________

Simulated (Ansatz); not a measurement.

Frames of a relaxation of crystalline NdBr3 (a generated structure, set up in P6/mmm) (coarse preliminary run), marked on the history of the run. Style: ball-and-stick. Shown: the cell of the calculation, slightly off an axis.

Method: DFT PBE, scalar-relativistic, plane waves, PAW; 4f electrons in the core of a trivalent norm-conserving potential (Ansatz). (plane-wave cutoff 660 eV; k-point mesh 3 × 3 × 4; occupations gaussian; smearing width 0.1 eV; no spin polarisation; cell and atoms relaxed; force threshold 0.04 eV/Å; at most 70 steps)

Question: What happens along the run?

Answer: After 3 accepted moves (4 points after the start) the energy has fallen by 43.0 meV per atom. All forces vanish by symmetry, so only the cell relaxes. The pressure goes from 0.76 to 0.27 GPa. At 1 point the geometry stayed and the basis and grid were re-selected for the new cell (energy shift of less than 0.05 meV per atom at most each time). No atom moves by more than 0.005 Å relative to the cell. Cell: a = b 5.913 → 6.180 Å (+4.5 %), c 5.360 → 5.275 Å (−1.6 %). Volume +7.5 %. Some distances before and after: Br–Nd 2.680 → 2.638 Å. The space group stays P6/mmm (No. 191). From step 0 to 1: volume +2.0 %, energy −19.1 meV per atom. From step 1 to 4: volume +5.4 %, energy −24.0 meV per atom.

________

-- WORK ITEM --
Each record must be transcribed word for word.

-- EXERCISE RESULT --
Simulated (Ansatz); not a measurement.

Frames of a relaxation of crystalline NdBr3 (a generated structure, set up in P6/mmm) (coarse preliminary run), marked on the history of the run. Style: ball-and-stick. Shown: the cell of the calculation, slightly off an axis.

Method: DFT PBE, scalar-relativistic, plane waves, PAW; 4f electrons in the core of a trivalent norm-conserving potential (Ansatz). (plane-wave cutoff 660 eV; k-point mesh 3 × 3 × 4; occupations gaussian; smearing width 0.1 eV; no spin polarisation; cell and atoms relaxed; force threshold 0.04 eV/Å; at most 70 steps)

Question: What happens along the run?

Answer: After 3 accepted moves (4 points after the start) the energy has fallen by 43.0 meV per atom. All forces vanish by symmetry, so only the cell relaxes. The pressure goes from 0.76 to 0.27 GPa. At 1 point the geometry stayed and the basis and grid were re-selected for the new cell (energy shift of less than 0.05 meV per atom at most each time). No atom moves by more than 0.005 Å relative to the cell. Cell: a = b 5.913 → 6.180 Å (+4.5 %), c 5.360 → 5.275 Å (−1.6 %). Volume +7.5 %. Some distances before and after: Br–Nd 2.680 → 2.638 Å. The space group stays P6/mmm (No. 191). From step 0 to 1: volume +2.0 %, energy −19.1 meV per atom. From step 1 to 4: volume +5.4 %, energy −24.0 meV per atom.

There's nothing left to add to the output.